# REQUIRED ACTION
Every record must be copied exactly. Leave nothing out.

-.-.-
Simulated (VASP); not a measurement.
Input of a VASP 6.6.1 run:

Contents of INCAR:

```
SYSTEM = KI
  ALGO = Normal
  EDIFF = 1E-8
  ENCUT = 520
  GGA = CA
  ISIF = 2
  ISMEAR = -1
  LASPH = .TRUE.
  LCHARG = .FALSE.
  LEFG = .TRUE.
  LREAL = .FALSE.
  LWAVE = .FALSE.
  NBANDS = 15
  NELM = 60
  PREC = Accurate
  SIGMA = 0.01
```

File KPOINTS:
-.-.-

# ANSWER SECTION
Simulated (VASP); not a measurement.
Input of a VASP 6.6.1 run:

Contents of INCAR:

```
SYSTEM = KI
  ALGO = Normal
  EDIFF = 1E-8
  ENCUT = 520
  GGA = CA
  ISIF = 2
  ISMEAR = -1
  LASPH = .TRUE.
  LCHARG = .FALSE.
  LEFG = .TRUE.
  LREAL = .FALSE.
  LWAVE = .FALSE.
  NBANDS = 15
  NELM = 60
  PREC = Accurate
  SIGMA = 0.01
```

File KPOINTS:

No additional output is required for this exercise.